Extracted data:
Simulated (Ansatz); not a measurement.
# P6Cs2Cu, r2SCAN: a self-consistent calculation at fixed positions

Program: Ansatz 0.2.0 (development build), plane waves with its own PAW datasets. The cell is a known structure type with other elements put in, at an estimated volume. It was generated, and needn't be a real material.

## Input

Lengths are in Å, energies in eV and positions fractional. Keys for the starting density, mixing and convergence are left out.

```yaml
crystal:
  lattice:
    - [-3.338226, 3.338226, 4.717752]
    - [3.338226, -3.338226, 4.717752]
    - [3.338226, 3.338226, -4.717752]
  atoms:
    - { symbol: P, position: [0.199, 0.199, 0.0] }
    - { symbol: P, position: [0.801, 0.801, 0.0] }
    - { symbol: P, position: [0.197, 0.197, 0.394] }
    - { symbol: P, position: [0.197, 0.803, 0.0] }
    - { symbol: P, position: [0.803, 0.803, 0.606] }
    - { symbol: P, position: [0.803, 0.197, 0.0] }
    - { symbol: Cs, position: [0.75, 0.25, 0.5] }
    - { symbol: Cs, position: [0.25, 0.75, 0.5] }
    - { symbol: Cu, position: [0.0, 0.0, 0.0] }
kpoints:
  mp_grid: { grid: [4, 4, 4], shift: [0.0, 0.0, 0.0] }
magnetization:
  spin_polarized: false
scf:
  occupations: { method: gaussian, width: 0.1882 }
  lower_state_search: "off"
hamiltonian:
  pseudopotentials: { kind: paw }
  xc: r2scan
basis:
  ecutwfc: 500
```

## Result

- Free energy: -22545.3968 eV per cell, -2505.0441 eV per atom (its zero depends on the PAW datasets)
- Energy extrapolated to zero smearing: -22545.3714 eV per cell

Assignment: Each line of the records must be reproduced exactly.

Written response:
Simulated (Ansatz); not a measurement.
# P6Cs2Cu, r2SCAN: a self-consistent calculation at fixed positions

Program: Ansatz 0.2.0 (development build), plane waves with its own PAW datasets. The cell is a known structure type with other elements put in, at an estimated volume. It was generated, and needn't be a real material.

## Input

Lengths are in Å, energies in eV and positions fractional. Keys for the starting density, mixing and convergence are left out.

```yaml
crystal:
  lattice:
    - [-3.338226, 3.338226, 4.717752]
    - [3.338226, -3.338226, 4.717752]
    - [3.338226, 3.338226, -4.717752]
  atoms:
    - { symbol: P, position: [0.199, 0.199, 0.0] }
    - { symbol: P, position: [0.801, 0.801, 0.0] }
    - { symbol: P, position: [0.197, 0.197, 0.394] }
    - { symbol: P, position: [0.197, 0.803, 0.0] }
    - { symbol: P, position: [0.803, 0.803, 0.606] }
    - { symbol: P, position: [0.803, 0.197, 0.0] }
    - { symbol: Cs, position: [0.75, 0.25, 0.5] }
    - { symbol: Cs, position: [0.25, 0.75, 0.5] }
    - { symbol: Cu, position: [0.0, 0.0, 0.0] }
kpoints:
  mp_grid: { grid: [4, 4, 4], shift: [0.0, 0.0, 0.0] }
magnetization:
  spin_polarized: false
scf:
  occupations: { method: gaussian, width: 0.1882 }
  lower_state_search: "off"
hamiltonian:
  pseudopotentials: { kind: paw }
  xc: r2scan
basis:
  ecutwfc: 500
```

## Result

- Free energy: -22545.3968 eV per cell, -2505.0441 eV per atom (its zero depends on the PAW datasets)
- Energy extrapolated to zero smearing: -22545.3714 eV per cell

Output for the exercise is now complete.